REQUIREMENT
Word-for-word transcription is needed for all of the entries.

DATA PROVIDED
══════════════════════════════

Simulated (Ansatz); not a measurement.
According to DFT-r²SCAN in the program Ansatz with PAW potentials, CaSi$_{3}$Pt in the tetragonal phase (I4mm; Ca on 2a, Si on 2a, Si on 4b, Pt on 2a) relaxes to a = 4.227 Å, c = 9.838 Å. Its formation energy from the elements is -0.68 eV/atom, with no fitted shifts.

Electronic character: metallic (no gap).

══════════════════════════════

PROBLEM SOLUTION
Simulated (Ansatz); not a measurement.
According to DFT-r²SCAN in the program Ansatz with PAW potentials, CaSi$_{3}$Pt in the tetragonal phase (I4mm; Ca on 2a, Si on 2a, Si on 4b, Pt on 2a) relaxes to a = 4.227 Å, c = 9.838 Å. Its formation energy from the elements is -0.68 eV/atom, with no fitted shifts.

Electronic character: metallic (no gap).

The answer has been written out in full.